● ● ● ●

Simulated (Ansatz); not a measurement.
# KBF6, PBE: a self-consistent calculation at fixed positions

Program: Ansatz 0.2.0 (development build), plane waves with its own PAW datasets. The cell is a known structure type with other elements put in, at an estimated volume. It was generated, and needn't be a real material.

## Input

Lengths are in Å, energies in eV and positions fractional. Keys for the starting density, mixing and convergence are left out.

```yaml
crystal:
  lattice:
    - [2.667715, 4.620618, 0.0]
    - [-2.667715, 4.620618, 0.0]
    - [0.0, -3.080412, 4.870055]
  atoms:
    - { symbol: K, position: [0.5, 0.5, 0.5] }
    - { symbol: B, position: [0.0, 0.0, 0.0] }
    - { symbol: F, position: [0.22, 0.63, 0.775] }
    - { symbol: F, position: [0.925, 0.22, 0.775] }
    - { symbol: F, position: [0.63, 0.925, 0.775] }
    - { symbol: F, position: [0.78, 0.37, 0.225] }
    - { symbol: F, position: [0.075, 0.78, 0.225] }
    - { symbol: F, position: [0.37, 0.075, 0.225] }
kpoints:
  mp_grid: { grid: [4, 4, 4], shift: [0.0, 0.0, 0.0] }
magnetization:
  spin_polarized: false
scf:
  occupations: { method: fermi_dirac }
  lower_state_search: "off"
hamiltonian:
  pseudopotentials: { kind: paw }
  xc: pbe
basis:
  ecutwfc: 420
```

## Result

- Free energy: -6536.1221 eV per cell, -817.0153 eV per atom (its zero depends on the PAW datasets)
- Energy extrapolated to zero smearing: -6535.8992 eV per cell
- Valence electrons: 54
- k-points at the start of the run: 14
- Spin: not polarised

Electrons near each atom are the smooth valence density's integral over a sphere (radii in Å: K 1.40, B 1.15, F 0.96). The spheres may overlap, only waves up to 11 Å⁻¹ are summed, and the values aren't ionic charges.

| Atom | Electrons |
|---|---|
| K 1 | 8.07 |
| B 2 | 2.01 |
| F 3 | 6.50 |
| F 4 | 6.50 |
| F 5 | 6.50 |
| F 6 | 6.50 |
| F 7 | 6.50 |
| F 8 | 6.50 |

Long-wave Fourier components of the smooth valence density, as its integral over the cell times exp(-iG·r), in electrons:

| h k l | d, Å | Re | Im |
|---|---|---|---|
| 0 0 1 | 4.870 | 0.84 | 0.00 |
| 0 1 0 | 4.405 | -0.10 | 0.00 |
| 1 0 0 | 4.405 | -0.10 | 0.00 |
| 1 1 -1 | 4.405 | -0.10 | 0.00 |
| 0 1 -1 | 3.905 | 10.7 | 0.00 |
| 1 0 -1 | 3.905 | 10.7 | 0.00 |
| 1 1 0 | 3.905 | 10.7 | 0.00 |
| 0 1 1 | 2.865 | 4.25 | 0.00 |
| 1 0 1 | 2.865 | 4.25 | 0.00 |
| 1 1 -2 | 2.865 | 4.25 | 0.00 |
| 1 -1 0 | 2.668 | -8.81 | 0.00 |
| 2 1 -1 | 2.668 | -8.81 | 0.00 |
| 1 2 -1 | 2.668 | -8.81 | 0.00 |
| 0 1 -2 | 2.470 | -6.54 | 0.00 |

● ● ● ●

▶ REQUIREMENT
From the first line of the records through the line with "F 8 | 6.50 |", retype everything word for word, including both ends.

▶ ANSWER AREA
Simulated (Ansatz); not a measurement.
# KBF6, PBE: a self-consistent calculation at fixed positions

Program: Ansatz 0.2.0 (development build), plane waves with its own PAW datasets. The cell is a known structure type with other elements put in, at an estimated volume. It was generated, and needn't be a real material.

## Input

Lengths are in Å, energies in eV and positions fractional. Keys for the starting density, mixing and convergence are left out.

```yaml
crystal:
  lattice:
    - [2.667715, 4.620618, 0.0]
    - [-2.667715, 4.620618, 0.0]
    - [0.0, -3.080412, 4.870055]
  atoms:
    - { symbol: K, position: [0.5, 0.5, 0.5] }
    - { symbol: B, position: [0.0, 0.0, 0.0] }
    - { symbol: F, position: [0.22, 0.63, 0.775] }
    - { symbol: F, position: [0.925, 0.22, 0.775] }
    - { symbol: F, position: [0.63, 0.925, 0.775] }
    - { symbol: F, position: [0.78, 0.37, 0.225] }
    - { symbol: F, position: [0.075, 0.78, 0.225] }
    - { symbol: F, position: [0.37, 0.075, 0.225] }
kpoints:
  mp_grid: { grid: [4, 4, 4], shift: [0.0, 0.0, 0.0] }
magnetization:
  spin_polarized: false
scf:
  occupations: { method: fermi_dirac }
  lower_state_search: "off"
hamiltonian:
  pseudopotentials: { kind: paw }
  xc: pbe
basis:
  ecutwfc: 420
```

## Result

- Free energy: -6536.1221 eV per cell, -817.0153 eV per atom (its zero depends on the PAW datasets)
- Energy extrapolated to zero smearing: -6535.8992 eV per cell
- Valence electrons: 54
- k-points at the start of the run: 14
- Spin: not polarised

Electrons near each atom are the smooth valence density's integral over a sphere (radii in Å: K 1.40, B 1.15, F 0.96). The spheres may overlap, only waves up to 11 Å⁻¹ are summed, and the values aren't ionic charges.

| Atom | Electrons |
|---|---|
| K 1 | 8.07 |
| B 2 | 2.01 |
| F 3 | 6.50 |
| F 4 | 6.50 |
| F 5 | 6.50 |
| F 6 | 6.50 |
| F 7 | 6.50 |
| F 8 | 6.50 |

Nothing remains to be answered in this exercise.